[Extracted records]
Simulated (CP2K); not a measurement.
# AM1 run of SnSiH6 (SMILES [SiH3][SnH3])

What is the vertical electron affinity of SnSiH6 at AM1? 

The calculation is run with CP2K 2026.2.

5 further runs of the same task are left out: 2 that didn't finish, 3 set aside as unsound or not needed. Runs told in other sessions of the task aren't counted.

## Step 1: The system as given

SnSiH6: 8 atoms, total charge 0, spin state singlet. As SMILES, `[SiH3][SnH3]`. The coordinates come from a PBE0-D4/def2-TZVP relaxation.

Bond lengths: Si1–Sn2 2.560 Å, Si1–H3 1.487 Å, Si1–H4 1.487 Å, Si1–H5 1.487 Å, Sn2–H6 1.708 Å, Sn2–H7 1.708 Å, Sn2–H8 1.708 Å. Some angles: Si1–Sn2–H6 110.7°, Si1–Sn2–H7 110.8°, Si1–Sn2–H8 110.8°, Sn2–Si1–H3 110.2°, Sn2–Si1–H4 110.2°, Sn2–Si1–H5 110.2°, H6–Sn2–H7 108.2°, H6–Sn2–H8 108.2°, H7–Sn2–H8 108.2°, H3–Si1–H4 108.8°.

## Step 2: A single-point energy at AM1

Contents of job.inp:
[/Extracted records]

### [Work item]
Among the records above, repeat exactly the line with "What is the", the line with "## Step 1: The system as given", and every line in between, and only those.

### [Written reply]
What is the vertical electron affinity of SnSiH6 at AM1? 

The calculation is run with CP2K 2026.2.

5 further runs of the same task are left out: 2 that didn't finish, 3 set aside as unsound or not needed. Runs told in other sessions of the task aren't counted.

## Step 1: The system as given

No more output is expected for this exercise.